━━━━━━━━

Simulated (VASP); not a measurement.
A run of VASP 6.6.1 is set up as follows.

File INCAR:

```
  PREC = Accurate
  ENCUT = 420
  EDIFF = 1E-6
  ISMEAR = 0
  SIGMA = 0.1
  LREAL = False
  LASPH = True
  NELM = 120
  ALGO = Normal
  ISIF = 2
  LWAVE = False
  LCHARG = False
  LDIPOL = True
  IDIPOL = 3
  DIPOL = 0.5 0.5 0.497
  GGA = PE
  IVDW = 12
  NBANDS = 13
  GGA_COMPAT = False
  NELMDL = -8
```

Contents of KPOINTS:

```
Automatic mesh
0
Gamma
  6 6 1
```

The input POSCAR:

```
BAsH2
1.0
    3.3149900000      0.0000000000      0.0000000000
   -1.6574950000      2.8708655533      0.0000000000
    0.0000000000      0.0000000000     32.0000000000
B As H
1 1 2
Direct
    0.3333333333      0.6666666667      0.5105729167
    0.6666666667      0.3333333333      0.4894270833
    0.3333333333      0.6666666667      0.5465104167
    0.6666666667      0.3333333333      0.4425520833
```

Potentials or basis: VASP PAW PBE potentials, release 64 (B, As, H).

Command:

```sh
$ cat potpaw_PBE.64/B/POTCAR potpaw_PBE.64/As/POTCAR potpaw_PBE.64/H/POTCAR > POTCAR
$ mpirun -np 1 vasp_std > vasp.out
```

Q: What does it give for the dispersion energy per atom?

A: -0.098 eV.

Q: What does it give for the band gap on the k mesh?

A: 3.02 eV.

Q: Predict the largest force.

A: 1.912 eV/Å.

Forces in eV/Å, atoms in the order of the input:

━━━━━━━━

Work instruction -> Look above for the line containing "Potentials or basis: VASP". Output from there through the line containing "A: 1.912 eV/Å.", exactly and inclusively.

Problem solution ->
Potentials or basis: VASP PAW PBE potentials, release 64 (B, As, H).

Command:

```sh
$ cat potpaw_PBE.64/B/POTCAR potpaw_PBE.64/As/POTCAR potpaw_PBE.64/H/POTCAR > POTCAR
$ mpirun -np 1 vasp_std > vasp.out
```

Q: What does it give for the dispersion energy per atom?

A: -0.098 eV.

Q: What does it give for the band gap on the k mesh?

A: 3.02 eV.

Q: Predict the largest force.

A: 1.912 eV/Å.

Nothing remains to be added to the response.